From the first line of the material below to the line containing "Q: Match each panel to its system.", repeat every line exactly and add nothing.

___
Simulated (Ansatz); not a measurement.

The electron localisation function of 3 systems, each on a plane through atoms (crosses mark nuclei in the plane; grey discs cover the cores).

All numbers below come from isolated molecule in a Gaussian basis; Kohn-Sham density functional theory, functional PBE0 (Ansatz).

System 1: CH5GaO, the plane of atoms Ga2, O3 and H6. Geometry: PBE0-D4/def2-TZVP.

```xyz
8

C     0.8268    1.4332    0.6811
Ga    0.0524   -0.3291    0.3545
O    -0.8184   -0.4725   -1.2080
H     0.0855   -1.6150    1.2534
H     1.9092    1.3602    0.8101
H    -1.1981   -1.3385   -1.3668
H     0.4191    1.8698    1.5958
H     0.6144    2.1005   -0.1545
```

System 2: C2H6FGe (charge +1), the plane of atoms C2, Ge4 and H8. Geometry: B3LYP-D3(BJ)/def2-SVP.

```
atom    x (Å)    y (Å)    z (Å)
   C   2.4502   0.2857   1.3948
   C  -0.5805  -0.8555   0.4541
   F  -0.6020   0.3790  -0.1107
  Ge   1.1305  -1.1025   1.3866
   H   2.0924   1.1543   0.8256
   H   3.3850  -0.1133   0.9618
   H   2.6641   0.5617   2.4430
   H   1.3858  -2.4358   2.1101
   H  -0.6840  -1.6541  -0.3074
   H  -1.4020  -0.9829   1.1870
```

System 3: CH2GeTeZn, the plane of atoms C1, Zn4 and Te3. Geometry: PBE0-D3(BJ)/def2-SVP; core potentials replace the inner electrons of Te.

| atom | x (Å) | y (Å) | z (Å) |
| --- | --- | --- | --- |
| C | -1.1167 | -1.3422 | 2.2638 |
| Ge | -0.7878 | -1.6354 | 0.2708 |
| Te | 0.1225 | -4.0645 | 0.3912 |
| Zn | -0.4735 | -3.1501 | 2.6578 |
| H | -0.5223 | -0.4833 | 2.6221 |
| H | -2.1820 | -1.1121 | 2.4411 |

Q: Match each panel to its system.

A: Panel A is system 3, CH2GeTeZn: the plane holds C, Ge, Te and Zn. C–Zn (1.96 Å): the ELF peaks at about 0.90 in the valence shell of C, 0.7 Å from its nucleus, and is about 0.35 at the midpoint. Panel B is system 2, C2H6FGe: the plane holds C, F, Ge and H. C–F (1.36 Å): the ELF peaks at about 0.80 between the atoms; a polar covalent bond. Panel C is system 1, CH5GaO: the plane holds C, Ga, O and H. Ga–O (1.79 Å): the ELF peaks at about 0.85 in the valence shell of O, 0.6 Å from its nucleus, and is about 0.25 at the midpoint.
___

Answer box ▸
Simulated (Ansatz); not a measurement.

The electron localisation function of 3 systems, each on a plane through atoms (crosses mark nuclei in the plane; grey discs cover the cores).

All numbers below come from isolated molecule in a Gaussian basis; Kohn-Sham density functional theory, functional PBE0 (Ansatz).

System 1: CH5GaO, the plane of atoms Ga2, O3 and H6. Geometry: PBE0-D4/def2-TZVP.

```xyz
8

C     0.8268    1.4332    0.6811
Ga    0.0524   -0.3291    0.3545
O    -0.8184   -0.4725   -1.2080
H     0.0855   -1.6150    1.2534
H     1.9092    1.3602    0.8101
H    -1.1981   -1.3385   -1.3668
H     0.4191    1.8698    1.5958
H     0.6144    2.1005   -0.1545
```

System 2: C2H6FGe (charge +1), the plane of atoms C2, Ge4 and H8. Geometry: B3LYP-D3(BJ)/def2-SVP.

```
atom    x (Å)    y (Å)    z (Å)
   C   2.4502   0.2857   1.3948
   C  -0.5805  -0.8555   0.4541
   F  -0.6020   0.3790  -0.1107
  Ge   1.1305  -1.1025   1.3866
   H   2.0924   1.1543   0.8256
   H   3.3850  -0.1133   0.9618
   H   2.6641   0.5617   2.4430
   H   1.3858  -2.4358   2.1101
   H  -0.6840  -1.6541  -0.3074
   H  -1.4020  -0.9829   1.1870
```

System 3: CH2GeTeZn, the plane of atoms C1, Zn4 and Te3. Geometry: PBE0-D3(BJ)/def2-SVP; core potentials replace the inner electrons of Te.

| atom | x (Å) | y (Å) | z (Å) |
| --- | --- | --- | --- |
| C | -1.1167 | -1.3422 | 2.2638 |
| Ge | -0.7878 | -1.6354 | 0.2708 |
| Te | 0.1225 | -4.0645 | 0.3912 |
| Zn | -0.4735 | -3.1501 | 2.6578 |
| H | -0.5223 | -0.4833 | 2.6221 |
| H | -2.1820 | -1.1121 | 2.4411 |

Q: Match each panel to its system.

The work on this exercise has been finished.